Assignment ->
Return, in their exact form, the lines that lie between the start of the data below and the line containing "Method: state-averaged CASSCF", with both ends included.

(Beginning of Stored data)

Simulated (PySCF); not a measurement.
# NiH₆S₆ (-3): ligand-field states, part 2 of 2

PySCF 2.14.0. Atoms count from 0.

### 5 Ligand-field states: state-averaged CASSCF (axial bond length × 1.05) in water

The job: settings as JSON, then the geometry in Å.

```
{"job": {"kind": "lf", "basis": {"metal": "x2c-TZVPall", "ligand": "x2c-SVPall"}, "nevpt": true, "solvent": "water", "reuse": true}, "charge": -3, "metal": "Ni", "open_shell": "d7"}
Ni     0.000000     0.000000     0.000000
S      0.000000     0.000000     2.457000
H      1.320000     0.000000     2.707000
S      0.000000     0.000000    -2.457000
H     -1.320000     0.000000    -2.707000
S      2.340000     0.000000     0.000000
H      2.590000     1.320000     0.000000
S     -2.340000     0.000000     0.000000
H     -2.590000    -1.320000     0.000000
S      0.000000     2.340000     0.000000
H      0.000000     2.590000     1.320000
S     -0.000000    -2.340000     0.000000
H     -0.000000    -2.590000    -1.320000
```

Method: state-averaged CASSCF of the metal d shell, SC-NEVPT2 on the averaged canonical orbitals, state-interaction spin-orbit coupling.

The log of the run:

(End of Stored data)

Written reply ->
Simulated (PySCF); not a measurement.
# NiH₆S₆ (-3): ligand-field states, part 2 of 2

PySCF 2.14.0. Atoms count from 0.

### 5 Ligand-field states: state-averaged CASSCF (axial bond length × 1.05) in water

The job: settings as JSON, then the geometry in Å.

```
{"job": {"kind": "lf", "basis": {"metal": "x2c-TZVPall", "ligand": "x2c-SVPall"}, "nevpt": true, "solvent": "water", "reuse": true}, "charge": -3, "metal": "Ni", "open_shell": "d7"}
Ni     0.000000     0.000000     0.000000
S      0.000000     0.000000     2.457000
H      1.320000     0.000000     2.707000
S      0.000000     0.000000    -2.457000
H     -1.320000     0.000000    -2.707000
S      2.340000     0.000000     0.000000
H      2.590000     1.320000     0.000000
S     -2.340000     0.000000     0.000000
H     -2.590000    -1.320000     0.000000
S      0.000000     2.340000     0.000000
H      0.000000     2.590000     1.320000
S     -0.000000    -2.340000     0.000000
H     -0.000000    -2.590000    -1.320000
```

Method: state-averaged CASSCF of the metal d shell, SC-NEVPT2 on the averaged canonical orbitals, state-interaction spin-orbit coupling.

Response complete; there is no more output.